**Work order:**
Print word for word the first line of the records below and every following line through the one containing "- k mesh: 7 × 6 × 6"; print nothing else.

--- Information Enclosed Below ---

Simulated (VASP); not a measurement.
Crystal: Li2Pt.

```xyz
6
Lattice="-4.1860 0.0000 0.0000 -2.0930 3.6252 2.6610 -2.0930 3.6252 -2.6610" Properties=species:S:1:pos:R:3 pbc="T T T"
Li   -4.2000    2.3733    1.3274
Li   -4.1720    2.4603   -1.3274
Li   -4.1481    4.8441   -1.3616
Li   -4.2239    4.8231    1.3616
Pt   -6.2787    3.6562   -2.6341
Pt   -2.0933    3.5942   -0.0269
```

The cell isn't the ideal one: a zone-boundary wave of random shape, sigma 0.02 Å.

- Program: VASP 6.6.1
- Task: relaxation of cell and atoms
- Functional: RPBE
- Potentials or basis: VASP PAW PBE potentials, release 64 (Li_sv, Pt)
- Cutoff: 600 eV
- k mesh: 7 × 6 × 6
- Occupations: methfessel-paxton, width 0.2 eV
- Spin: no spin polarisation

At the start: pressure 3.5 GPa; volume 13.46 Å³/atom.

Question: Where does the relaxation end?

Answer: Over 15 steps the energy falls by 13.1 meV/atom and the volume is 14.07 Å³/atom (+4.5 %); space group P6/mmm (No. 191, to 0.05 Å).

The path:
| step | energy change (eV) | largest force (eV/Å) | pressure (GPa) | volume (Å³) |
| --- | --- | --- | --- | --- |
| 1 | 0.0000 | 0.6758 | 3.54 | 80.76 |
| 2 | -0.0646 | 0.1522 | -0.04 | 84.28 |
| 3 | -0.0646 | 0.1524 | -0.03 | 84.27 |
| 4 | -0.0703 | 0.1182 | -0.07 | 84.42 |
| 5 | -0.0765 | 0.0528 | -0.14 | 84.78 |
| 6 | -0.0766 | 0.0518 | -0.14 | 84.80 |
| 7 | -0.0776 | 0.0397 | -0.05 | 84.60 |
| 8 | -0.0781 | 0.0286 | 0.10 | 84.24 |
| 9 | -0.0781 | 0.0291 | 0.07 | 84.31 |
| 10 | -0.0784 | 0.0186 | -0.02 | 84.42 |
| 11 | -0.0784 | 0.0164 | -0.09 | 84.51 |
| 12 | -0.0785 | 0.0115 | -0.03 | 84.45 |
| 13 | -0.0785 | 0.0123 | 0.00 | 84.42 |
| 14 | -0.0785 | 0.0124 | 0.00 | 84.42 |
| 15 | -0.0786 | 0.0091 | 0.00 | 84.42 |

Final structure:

--- End of Enclosed Information ---

**Task result:**
Simulated (VASP); not a measurement.
Crystal: Li2Pt.

```xyz
6
Lattice="-4.1860 0.0000 0.0000 -2.0930 3.6252 2.6610 -2.0930 3.6252 -2.6610" Properties=species:S:1:pos:R:3 pbc="T T T"
Li   -4.2000    2.3733    1.3274
Li   -4.1720    2.4603   -1.3274
Li   -4.1481    4.8441   -1.3616
Li   -4.2239    4.8231    1.3616
Pt   -6.2787    3.6562   -2.6341
Pt   -2.0933    3.5942   -0.0269
```

The cell isn't the ideal one: a zone-boundary wave of random shape, sigma 0.02 Å.

- Program: VASP 6.6.1
- Task: relaxation of cell and atoms
- Functional: RPBE
- Potentials or basis: VASP PAW PBE potentials, release 64 (Li_sv, Pt)
- Cutoff: 600 eV
- k mesh: 7 × 6 × 6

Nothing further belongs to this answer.